* Exercise
Repeat word for word every line of the data below, from the first through the line containing "Processor: Arm Neoverse", and stop there.

* Source data
━━━━━━━━━━

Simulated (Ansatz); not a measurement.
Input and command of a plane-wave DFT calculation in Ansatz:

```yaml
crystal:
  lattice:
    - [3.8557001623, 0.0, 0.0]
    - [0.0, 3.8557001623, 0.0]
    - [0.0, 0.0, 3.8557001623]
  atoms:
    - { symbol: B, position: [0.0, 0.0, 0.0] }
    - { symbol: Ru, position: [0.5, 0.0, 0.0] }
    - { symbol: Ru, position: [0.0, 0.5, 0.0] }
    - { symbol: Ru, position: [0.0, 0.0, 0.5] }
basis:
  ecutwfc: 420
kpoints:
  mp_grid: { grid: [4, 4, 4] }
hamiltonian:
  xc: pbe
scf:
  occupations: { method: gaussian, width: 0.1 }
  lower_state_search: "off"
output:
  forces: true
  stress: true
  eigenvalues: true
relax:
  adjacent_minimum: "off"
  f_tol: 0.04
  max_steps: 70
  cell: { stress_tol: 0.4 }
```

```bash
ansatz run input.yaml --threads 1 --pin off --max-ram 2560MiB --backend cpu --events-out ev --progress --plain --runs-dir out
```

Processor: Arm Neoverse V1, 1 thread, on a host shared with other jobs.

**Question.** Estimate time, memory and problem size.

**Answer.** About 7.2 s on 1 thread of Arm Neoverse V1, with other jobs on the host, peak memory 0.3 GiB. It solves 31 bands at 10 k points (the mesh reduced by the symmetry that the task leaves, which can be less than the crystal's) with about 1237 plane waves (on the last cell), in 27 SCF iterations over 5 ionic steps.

━━━━━━━━━━

* Exercise solution
Simulated (Ansatz); not a measurement.
Input and command of a plane-wave DFT calculation in Ansatz:

```yaml
crystal:
  lattice:
    - [3.8557001623, 0.0, 0.0]
    - [0.0, 3.8557001623, 0.0]
    - [0.0, 0.0, 3.8557001623]
  atoms:
    - { symbol: B, position: [0.0, 0.0, 0.0] }
    - { symbol: Ru, position: [0.5, 0.0, 0.0] }
    - { symbol: Ru, position: [0.0, 0.5, 0.0] }
    - { symbol: Ru, position: [0.0, 0.0, 0.5] }
basis:
  ecutwfc: 420
kpoints:
  mp_grid: { grid: [4, 4, 4] }
hamiltonian:
  xc: pbe
scf:
  occupations: { method: gaussian, width: 0.1 }
  lower_state_search: "off"
output:
  forces: true
  stress: true
  eigenvalues: true
relax:
  adjacent_minimum: "off"
  f_tol: 0.04
  max_steps: 70
  cell: { stress_tol: 0.4 }
```

```bash
ansatz run input.yaml --threads 1 --pin off --max-ram 2560MiB --backend cpu --events-out ev --progress --plain --runs-dir out
```

Processor: Arm Neoverse V1, 1 thread, on a host shared with other jobs.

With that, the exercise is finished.